::::::

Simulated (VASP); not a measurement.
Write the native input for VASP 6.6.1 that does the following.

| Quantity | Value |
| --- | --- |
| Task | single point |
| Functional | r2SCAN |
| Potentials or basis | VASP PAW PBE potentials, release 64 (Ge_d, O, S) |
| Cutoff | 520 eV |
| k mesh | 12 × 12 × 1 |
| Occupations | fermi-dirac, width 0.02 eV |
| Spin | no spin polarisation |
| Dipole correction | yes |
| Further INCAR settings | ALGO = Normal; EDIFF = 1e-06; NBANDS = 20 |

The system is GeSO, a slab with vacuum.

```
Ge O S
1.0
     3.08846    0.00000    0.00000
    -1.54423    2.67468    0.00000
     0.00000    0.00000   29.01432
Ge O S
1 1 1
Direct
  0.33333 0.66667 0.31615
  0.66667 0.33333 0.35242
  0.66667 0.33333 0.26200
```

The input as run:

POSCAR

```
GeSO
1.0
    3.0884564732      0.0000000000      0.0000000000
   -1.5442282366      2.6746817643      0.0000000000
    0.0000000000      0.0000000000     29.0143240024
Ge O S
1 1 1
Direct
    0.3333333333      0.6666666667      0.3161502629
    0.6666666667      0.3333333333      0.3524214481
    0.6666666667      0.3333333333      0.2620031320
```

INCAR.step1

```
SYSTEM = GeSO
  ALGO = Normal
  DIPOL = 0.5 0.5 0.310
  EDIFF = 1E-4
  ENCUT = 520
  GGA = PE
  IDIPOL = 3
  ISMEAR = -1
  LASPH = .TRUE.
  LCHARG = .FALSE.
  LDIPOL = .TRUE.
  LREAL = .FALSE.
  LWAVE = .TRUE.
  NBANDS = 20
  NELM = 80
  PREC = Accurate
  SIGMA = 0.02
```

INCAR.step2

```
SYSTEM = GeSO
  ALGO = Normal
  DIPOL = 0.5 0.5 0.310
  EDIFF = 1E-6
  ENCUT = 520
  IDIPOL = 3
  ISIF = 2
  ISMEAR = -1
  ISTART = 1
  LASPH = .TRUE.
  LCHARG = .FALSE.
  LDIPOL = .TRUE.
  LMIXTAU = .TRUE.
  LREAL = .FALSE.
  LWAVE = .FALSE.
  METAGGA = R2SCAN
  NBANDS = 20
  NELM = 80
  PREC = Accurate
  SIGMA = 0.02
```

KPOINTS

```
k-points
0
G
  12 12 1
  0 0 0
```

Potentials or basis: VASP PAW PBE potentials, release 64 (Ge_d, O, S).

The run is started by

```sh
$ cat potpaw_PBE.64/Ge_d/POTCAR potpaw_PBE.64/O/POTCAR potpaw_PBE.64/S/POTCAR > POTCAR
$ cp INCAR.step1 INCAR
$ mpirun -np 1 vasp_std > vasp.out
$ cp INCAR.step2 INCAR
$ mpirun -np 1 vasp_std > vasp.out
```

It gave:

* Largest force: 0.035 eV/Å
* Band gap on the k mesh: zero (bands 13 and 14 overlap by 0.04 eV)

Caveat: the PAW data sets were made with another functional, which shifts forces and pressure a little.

::::::

### Assigned task
Return, exactly, the lines from the first line of the records above to the line containing "spin polarisation |", both included.

### Task answer
Simulated (VASP); not a measurement.
Write the native input for VASP 6.6.1 that does the following.

| Quantity | Value |
| --- | --- |
| Task | single point |
| Functional | r2SCAN |
| Potentials or basis | VASP PAW PBE potentials, release 64 (Ge_d, O, S) |
| Cutoff | 520 eV |
| k mesh | 12 × 12 × 1 |
| Occupations | fermi-dirac, width 0.02 eV |
| Spin | no spin polarisation |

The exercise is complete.